» Task item: The records below are to be quoted in full; please keep every word exact.

_ _ _ _ _ _ _
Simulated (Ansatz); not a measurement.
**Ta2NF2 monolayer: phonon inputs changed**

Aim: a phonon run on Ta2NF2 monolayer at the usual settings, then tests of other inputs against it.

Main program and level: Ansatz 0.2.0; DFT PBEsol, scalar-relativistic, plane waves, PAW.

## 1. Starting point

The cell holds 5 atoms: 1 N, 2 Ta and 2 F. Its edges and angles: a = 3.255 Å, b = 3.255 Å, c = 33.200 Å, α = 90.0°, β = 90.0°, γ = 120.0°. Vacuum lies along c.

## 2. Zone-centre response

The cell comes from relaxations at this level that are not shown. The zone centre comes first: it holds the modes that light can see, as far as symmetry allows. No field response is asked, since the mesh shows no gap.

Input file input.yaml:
_ _ _ _ _ _ _

» Answer box:
Simulated (Ansatz); not a measurement.
**Ta2NF2 monolayer: phonon inputs changed**

Aim: a phonon run on Ta2NF2 monolayer at the usual settings, then tests of other inputs against it.

Main program and level: Ansatz 0.2.0; DFT PBEsol, scalar-relativistic, plane waves, PAW.

## 1. Starting point

The cell holds 5 atoms: 1 N, 2 Ta and 2 F. Its edges and angles: a = 3.255 Å, b = 3.255 Å, c = 33.200 Å, α = 90.0°, β = 90.0°, γ = 120.0°. Vacuum lies along c.

## 2. Zone-centre response

The cell comes from relaxations at this level that are not shown. The zone centre comes first: it holds the modes that light can see, as far as symmetry allows. No field response is asked, since the mesh shows no gap.

Input file input.yaml:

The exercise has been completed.